■ **ASSIGNMENT**: For each entry below, output it exactly as it stands.

───── DATA SHOWN ─────
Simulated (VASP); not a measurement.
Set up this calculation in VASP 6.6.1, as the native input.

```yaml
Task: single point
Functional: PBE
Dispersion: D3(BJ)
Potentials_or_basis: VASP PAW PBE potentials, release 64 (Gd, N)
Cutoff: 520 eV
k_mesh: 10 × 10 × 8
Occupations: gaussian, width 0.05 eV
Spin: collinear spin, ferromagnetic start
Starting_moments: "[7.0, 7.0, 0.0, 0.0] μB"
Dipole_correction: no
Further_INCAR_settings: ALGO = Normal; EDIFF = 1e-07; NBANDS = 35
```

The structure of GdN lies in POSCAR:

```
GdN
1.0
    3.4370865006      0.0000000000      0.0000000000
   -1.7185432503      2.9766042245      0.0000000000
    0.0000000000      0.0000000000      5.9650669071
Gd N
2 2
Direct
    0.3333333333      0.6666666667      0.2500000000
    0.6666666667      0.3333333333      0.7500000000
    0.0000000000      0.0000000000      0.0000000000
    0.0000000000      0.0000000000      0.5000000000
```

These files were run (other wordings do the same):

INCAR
─────

■ **EXPECTED ANSWER**:
Simulated (VASP); not a measurement.
Set up this calculation in VASP 6.6.1, as the native input.

```yaml
Task: single point
Functional: PBE
Dispersion: D3(BJ)
Potentials_or_basis: VASP PAW PBE potentials, release 64 (Gd, N)
Cutoff: 520 eV
k_mesh: 10 × 10 × 8
Occupations: gaussian, width 0.05 eV
Spin: collinear spin, ferromagnetic start
Starting_moments: "[7.0, 7.0, 0.0, 0.0] μB"
Dipole_correction: no
Further_INCAR_settings: ALGO = Normal; EDIFF = 1e-07; NBANDS = 35
```

The structure of GdN lies in POSCAR:

```
GdN
1.0
    3.4370865006      0.0000000000      0.0000000000
   -1.7185432503      2.9766042245      0.0000000000
    0.0000000000      0.0000000000      5.9650669071
Gd N
2 2
Direct
    0.3333333333      0.6666666667      0.2500000000
    0.6666666667      0.3333333333      0.7500000000
    0.0000000000      0.0000000000      0.0000000000
    0.0000000000      0.0000000000      0.5000000000
```

These files were run (other wordings do the same):

INCAR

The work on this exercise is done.